» **Record set**
|---|
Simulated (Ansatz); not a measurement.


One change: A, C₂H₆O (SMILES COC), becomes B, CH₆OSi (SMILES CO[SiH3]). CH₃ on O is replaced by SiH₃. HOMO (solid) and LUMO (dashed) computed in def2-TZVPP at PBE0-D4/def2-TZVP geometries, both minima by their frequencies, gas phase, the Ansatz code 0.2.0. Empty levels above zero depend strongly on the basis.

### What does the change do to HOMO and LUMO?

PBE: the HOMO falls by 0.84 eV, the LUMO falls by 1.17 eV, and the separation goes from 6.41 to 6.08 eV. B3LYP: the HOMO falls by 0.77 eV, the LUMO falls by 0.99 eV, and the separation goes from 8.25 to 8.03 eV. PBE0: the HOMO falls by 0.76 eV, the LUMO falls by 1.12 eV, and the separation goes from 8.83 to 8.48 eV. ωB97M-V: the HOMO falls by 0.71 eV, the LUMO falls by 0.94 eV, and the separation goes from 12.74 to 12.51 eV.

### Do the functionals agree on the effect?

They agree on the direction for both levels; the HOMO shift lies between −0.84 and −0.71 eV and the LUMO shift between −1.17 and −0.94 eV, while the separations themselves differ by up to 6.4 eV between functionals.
|---|

» **Required action**
Please retype the listing word for word, from its first line through the line containing "### What does the change do to HOMO and LUMO?", and add nothing else.

» **Result**
Simulated (Ansatz); not a measurement.


One change: A, C₂H₆O (SMILES COC), becomes B, CH₆OSi (SMILES CO[SiH3]). CH₃ on O is replaced by SiH₃. HOMO (solid) and LUMO (dashed) computed in def2-TZVPP at PBE0-D4/def2-TZVP geometries, both minima by their frequencies, gas phase, the Ansatz code 0.2.0. Empty levels above zero depend strongly on the basis.

### What does the change do to HOMO and LUMO?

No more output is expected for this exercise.